## Required action
Set every record down again, exactly and completely.

══════════════════════════════

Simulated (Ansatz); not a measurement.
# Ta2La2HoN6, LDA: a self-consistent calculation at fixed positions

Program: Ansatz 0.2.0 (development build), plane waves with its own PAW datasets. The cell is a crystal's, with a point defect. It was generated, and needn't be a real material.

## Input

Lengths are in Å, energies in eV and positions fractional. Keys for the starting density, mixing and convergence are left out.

══════════════════════════════

## Reply
Simulated (Ansatz); not a measurement.
# Ta2La2HoN6, LDA: a self-consistent calculation at fixed positions

Program: Ansatz 0.2.0 (development build), plane waves with its own PAW datasets. The cell is a crystal's, with a point defect. It was generated, and needn't be a real material.

## Input

Lengths are in Å, energies in eV and positions fractional. Keys for the starting density, mixing and convergence are left out.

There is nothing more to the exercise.